*Assigned task*. Find the line containing "Task: What does the stress say?" in the listing below. Repeat it exactly, along with each following line up to and including the one containing "Task: What is the formation energy?".

(Material provided begins)

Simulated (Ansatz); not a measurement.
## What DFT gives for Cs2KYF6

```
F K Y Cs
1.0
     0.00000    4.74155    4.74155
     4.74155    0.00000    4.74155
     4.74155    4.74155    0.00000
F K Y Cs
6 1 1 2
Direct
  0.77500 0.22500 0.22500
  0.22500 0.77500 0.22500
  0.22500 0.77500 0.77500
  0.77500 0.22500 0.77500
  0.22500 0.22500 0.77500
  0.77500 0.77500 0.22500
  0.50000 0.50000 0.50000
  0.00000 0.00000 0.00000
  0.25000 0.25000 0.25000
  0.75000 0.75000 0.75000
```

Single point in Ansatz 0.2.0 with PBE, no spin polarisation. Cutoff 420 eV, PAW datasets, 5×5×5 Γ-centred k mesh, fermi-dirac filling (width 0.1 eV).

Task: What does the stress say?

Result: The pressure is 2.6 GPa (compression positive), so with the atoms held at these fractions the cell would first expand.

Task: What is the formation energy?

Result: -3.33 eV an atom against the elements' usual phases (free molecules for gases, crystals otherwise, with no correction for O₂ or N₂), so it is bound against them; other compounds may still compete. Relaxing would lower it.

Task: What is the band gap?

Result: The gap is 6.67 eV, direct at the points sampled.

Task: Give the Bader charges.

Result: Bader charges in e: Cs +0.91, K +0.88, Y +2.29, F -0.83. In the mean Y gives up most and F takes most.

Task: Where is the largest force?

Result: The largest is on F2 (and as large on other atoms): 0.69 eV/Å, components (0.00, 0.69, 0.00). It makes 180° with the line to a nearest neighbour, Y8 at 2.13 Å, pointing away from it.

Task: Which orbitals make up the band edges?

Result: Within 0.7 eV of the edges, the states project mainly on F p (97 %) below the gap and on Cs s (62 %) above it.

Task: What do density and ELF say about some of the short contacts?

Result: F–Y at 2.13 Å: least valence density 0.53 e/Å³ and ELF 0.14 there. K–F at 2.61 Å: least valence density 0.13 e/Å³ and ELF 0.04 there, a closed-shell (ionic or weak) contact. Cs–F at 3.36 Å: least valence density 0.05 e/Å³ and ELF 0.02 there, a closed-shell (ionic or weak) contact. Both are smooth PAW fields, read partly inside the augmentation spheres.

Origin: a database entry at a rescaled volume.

(Material provided ends)

*Task output*.
Task: What does the stress say?

Result: The pressure is 2.6 GPa (compression positive), so with the atoms held at these fractions the cell would first expand.

Task: What is the formation energy?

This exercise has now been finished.